_Exercise_
Below are the records; they must be reproduced verbatim.

_Material supplied_
*** Block opens ***
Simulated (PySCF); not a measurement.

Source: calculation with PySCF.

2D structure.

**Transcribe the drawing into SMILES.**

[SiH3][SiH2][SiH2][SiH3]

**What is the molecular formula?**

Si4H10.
*** Block closes ***

_Exercise response_
Simulated (PySCF); not a measurement.

Source: calculation with PySCF.

2D structure.

**Transcribe the drawing into SMILES.**

[SiH3][SiH2][SiH2][SiH3]

**What is the molecular formula?**

Si4H10.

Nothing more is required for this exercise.